____________________

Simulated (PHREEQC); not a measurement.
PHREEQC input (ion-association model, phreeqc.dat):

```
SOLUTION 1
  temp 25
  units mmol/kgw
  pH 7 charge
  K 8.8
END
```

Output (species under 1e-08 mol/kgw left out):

____________________

Assigned task: Keeping every line exactly as it is, retype the listing.

Response box:
Simulated (PHREEQC); not a measurement.
PHREEQC input (ion-association model, phreeqc.dat):

```
SOLUTION 1
  temp 25
  units mmol/kgw
  pH 7 charge
  K 8.8
END
```

Output (species under 1e-08 mol/kgw left out):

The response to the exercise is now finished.